__The data__:
◇ ◇ ◇ ◇ ◇ ◇ ◇
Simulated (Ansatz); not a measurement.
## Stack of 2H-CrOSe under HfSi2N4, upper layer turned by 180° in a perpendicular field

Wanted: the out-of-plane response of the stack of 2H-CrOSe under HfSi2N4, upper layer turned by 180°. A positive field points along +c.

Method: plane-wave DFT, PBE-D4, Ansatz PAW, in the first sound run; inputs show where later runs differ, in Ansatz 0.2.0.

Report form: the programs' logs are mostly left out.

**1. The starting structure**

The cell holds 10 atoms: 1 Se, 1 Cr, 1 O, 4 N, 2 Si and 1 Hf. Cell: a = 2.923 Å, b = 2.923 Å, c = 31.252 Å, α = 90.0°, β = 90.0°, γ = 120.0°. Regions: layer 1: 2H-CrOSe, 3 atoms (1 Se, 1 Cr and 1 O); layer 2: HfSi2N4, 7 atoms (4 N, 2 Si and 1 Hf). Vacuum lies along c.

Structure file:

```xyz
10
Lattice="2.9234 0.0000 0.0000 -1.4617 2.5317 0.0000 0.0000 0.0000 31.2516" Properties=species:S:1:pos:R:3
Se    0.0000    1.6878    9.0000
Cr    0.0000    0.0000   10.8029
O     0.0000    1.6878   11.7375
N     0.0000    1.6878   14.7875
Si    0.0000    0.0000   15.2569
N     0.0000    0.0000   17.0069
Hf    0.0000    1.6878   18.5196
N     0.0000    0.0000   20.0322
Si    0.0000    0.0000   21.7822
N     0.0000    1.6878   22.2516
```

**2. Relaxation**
◇ ◇ ◇ ◇ ◇ ◇ ◇

__Assignment__: With the line holding "## Stack of" as the first and the line holding "The starting structure**" as the last, please transcribe exactly the lines of the material above in that range and nothing else.

__Exercise output__:
## Stack of 2H-CrOSe under HfSi2N4, upper layer turned by 180° in a perpendicular field

Wanted: the out-of-plane response of the stack of 2H-CrOSe under HfSi2N4, upper layer turned by 180°. A positive field points along +c.

Method: plane-wave DFT, PBE-D4, Ansatz PAW, in the first sound run; inputs show where later runs differ, in Ansatz 0.2.0.

Report form: the programs' logs are mostly left out.

**1. The starting structure**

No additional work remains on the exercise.